─── DATA EXTRACTS
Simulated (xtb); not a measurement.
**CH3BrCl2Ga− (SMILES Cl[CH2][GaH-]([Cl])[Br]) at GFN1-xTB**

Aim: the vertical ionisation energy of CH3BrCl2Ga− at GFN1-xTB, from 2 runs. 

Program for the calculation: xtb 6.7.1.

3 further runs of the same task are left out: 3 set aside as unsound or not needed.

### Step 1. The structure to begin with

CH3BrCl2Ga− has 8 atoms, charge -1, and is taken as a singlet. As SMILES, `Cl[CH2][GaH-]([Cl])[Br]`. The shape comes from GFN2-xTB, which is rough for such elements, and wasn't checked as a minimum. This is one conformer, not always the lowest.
──────

▶ WORK REQUEST: Every entry must be printed again, exactly as it reads.

▶ EXERCISE RESULT:
Simulated (xtb); not a measurement.
**CH3BrCl2Ga− (SMILES Cl[CH2][GaH-]([Cl])[Br]) at GFN1-xTB**

Aim: the vertical ionisation energy of CH3BrCl2Ga− at GFN1-xTB, from 2 runs. 

Program for the calculation: xtb 6.7.1.

3 further runs of the same task are left out: 3 set aside as unsound or not needed.

### Step 1. The structure to begin with

CH3BrCl2Ga− has 8 atoms, charge -1, and is taken as a singlet. As SMILES, `Cl[CH2][GaH-]([Cl])[Br]`. The shape comes from GFN2-xTB, which is rough for such elements, and wasn't checked as a minimum. This is one conformer, not always the lowest.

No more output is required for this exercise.